Material supplied:
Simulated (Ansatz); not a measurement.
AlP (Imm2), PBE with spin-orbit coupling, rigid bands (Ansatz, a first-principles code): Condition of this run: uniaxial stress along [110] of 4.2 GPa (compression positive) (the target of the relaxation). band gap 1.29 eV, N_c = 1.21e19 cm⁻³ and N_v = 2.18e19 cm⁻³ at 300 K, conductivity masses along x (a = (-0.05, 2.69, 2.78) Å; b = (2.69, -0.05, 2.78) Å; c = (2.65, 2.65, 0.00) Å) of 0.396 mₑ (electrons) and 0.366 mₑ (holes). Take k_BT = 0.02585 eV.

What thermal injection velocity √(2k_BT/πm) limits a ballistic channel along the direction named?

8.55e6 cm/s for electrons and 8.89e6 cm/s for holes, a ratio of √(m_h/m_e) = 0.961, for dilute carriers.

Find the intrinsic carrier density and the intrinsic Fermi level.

Exercise: Restate word for word only the lines above from the line containing "What thermal injection" to the line containing "8.55e6 cm/s for", both of them included.

Expected answer:
What thermal injection velocity √(2k_BT/πm) limits a ballistic channel along the direction named?

8.55e6 cm/s for electrons and 8.89e6 cm/s for holes, a ratio of √(m_h/m_e) = 0.961, for dilute carriers.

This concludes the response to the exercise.